■ Work order:
Make an exact copy of the lines starting at the top of the listing below and ending at the line that contains "17 atoms, charge", inclusive.

■ Supplied data:
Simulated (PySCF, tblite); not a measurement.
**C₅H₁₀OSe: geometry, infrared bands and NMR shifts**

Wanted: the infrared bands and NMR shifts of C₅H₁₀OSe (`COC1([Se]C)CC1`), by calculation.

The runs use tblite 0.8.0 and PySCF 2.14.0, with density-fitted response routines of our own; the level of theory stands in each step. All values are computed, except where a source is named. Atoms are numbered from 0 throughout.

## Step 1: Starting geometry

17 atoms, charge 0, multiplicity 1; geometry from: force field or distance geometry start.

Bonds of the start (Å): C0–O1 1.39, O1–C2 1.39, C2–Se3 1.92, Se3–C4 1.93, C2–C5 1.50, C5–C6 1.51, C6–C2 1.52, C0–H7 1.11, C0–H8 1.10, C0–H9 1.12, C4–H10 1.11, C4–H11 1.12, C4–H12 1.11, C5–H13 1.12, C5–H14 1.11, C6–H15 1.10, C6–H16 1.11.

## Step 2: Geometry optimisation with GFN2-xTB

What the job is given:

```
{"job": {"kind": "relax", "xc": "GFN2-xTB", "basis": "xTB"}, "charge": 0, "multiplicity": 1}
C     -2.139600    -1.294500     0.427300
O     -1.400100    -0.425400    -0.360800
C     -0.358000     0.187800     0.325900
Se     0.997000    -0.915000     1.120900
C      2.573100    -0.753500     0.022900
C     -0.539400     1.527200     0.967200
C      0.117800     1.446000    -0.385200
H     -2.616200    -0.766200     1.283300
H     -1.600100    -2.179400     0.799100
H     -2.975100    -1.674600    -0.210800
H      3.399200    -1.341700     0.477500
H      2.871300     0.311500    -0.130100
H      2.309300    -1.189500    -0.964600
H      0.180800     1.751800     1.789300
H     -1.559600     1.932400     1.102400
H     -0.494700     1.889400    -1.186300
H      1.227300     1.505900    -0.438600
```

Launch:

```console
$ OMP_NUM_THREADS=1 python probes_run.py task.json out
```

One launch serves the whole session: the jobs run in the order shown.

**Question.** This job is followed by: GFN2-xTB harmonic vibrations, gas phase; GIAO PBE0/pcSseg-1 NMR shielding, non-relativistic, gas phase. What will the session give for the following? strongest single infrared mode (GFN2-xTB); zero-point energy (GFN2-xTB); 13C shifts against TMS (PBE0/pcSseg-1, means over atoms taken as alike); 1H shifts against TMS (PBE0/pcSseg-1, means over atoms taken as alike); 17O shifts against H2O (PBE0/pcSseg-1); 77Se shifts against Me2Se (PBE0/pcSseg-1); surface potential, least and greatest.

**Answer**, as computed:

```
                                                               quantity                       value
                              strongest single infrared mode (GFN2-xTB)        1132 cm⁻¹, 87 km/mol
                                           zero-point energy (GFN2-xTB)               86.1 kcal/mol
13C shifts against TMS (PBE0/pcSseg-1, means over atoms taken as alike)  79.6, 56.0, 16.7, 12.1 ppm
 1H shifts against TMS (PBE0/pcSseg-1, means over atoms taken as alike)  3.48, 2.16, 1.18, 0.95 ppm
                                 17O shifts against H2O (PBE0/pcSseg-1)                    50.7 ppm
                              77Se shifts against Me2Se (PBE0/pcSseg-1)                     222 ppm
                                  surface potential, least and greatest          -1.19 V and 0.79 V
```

■ Task output:
Simulated (PySCF, tblite); not a measurement.
**C₅H₁₀OSe: geometry, infrared bands and NMR shifts**

Wanted: the infrared bands and NMR shifts of C₅H₁₀OSe (`COC1([Se]C)CC1`), by calculation.

The runs use tblite 0.8.0 and PySCF 2.14.0, with density-fitted response routines of our own; the level of theory stands in each step. All values are computed, except where a source is named. Atoms are numbered from 0 throughout.

## Step 1: Starting geometry

17 atoms, charge 0, multiplicity 1; geometry from: force field or distance geometry start.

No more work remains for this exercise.